════════════════════

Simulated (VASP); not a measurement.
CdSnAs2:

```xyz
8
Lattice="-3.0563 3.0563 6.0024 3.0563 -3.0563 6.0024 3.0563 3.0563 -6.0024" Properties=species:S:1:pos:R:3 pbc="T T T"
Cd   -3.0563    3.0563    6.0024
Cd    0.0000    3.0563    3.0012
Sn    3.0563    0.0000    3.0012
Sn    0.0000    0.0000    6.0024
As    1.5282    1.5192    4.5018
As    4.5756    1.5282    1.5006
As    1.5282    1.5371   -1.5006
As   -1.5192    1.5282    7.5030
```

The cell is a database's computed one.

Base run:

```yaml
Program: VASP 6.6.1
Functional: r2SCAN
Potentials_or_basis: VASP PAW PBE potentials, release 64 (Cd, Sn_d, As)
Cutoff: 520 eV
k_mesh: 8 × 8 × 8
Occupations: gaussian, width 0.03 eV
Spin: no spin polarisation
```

════════════════════

ASSIGNMENT: Write out the whole listing verbatim.

EXERCISE RESULT:
Simulated (VASP); not a measurement.
CdSnAs2:

```xyz
8
Lattice="-3.0563 3.0563 6.0024 3.0563 -3.0563 6.0024 3.0563 3.0563 -6.0024" Properties=species:S:1:pos:R:3 pbc="T T T"
Cd   -3.0563    3.0563    6.0024
Cd    0.0000    3.0563    3.0012
Sn    3.0563    0.0000    3.0012
Sn    0.0000    0.0000    6.0024
As    1.5282    1.5192    4.5018
As    4.5756    1.5282    1.5006
As    1.5282    1.5371   -1.5006
As   -1.5192    1.5282    7.5030
```

The cell is a database's computed one.

Base run:

```yaml
Program: VASP 6.6.1
Functional: r2SCAN
Potentials_or_basis: VASP PAW PBE potentials, release 64 (Cd, Sn_d, As)
Cutoff: 520 eV
k_mesh: 8 × 8 × 8
Occupations: gaussian, width 0.03 eV
Spin: no spin polarisation
```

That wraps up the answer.